WORK INSTRUCTION: In the listing below, repeat exactly every line from the first through the line containing "Which values does VASP return?", with nothing else.

INFORMATION GIVEN:
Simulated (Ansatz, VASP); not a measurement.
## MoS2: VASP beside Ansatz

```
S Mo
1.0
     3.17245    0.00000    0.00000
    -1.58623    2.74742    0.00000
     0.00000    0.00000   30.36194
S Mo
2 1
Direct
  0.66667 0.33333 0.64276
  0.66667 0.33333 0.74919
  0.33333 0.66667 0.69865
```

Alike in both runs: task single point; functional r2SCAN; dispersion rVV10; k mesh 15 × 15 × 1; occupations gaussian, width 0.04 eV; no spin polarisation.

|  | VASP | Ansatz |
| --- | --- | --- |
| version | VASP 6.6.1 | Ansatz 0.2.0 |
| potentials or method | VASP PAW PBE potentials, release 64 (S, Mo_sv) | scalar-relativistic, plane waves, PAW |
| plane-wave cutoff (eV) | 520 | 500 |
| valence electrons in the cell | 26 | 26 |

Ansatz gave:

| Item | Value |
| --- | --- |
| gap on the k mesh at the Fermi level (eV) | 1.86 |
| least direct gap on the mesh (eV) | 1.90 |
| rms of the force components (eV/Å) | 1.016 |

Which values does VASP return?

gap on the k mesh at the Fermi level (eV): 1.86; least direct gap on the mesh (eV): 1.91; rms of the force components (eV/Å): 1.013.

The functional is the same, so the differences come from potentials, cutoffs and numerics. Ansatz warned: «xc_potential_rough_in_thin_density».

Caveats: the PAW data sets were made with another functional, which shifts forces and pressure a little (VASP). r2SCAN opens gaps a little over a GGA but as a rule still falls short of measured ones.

TASK RESULT:
Simulated (Ansatz, VASP); not a measurement.
## MoS2: VASP beside Ansatz

```
S Mo
1.0
     3.17245    0.00000    0.00000
    -1.58623    2.74742    0.00000
     0.00000    0.00000   30.36194
S Mo
2 1
Direct
  0.66667 0.33333 0.64276
  0.66667 0.33333 0.74919
  0.33333 0.66667 0.69865
```

Alike in both runs: task single point; functional r2SCAN; dispersion rVV10; k mesh 15 × 15 × 1; occupations gaussian, width 0.04 eV; no spin polarisation.

|  | VASP | Ansatz |
| --- | --- | --- |
| version | VASP 6.6.1 | Ansatz 0.2.0 |
| potentials or method | VASP PAW PBE potentials, release 64 (S, Mo_sv) | scalar-relativistic, plane waves, PAW |
| plane-wave cutoff (eV) | 520 | 500 |
| valence electrons in the cell | 26 | 26 |

Ansatz gave:

| Item | Value |
| --- | --- |
| gap on the k mesh at the Fermi level (eV) | 1.86 |
| least direct gap on the mesh (eV) | 1.90 |
| rms of the force components (eV/Å) | 1.016 |

Which values does VASP return?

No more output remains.